☆ ☆ ☆ ☆ ☆

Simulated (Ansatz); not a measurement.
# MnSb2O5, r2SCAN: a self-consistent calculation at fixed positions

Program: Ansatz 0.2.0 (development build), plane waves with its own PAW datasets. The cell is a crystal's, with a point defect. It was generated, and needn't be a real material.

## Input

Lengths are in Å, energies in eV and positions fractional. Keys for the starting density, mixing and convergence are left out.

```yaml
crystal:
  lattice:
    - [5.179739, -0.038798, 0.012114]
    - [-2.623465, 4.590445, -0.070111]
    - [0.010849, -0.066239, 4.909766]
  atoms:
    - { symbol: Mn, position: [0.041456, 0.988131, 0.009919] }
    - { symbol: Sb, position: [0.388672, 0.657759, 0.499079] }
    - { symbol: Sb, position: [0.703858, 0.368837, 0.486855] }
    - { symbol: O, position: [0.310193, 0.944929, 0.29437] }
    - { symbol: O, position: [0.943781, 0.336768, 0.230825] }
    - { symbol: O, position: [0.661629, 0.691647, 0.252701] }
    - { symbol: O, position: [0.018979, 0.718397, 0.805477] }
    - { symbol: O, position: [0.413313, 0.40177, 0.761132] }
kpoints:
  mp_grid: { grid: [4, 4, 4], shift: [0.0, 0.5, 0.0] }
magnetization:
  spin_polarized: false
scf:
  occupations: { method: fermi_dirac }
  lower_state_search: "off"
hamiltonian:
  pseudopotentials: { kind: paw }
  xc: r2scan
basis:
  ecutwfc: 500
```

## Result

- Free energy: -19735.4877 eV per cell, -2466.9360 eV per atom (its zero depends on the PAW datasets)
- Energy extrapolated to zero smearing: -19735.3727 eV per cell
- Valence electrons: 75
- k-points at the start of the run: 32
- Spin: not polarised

☆ ☆ ☆ ☆ ☆

Assigned task:
The entries above hold the needed span. Transcribe exactly the lines from the one with "- Valence electrons: 75" to the one with "- k-points at the start of the run: 32", both included.

Exercise response:
- Valence electrons: 75
- k-points at the start of the run: 32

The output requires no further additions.